Extracted material:
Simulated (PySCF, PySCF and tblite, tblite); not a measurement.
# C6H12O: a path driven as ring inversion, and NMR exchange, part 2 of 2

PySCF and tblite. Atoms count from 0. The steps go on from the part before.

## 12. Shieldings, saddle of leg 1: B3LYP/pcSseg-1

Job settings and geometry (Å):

Requirement: Beginning at the top of the data, please return every line until and including the line containing "## 12. Shieldings, saddle", copied exactly, and nothing past it.

Worked solution:
Simulated (PySCF, PySCF and tblite, tblite); not a measurement.
# C6H12O: a path driven as ring inversion, and NMR exchange, part 2 of 2

PySCF and tblite. Atoms count from 0. The steps go on from the part before.

## 12. Shieldings, saddle of leg 1: B3LYP/pcSseg-1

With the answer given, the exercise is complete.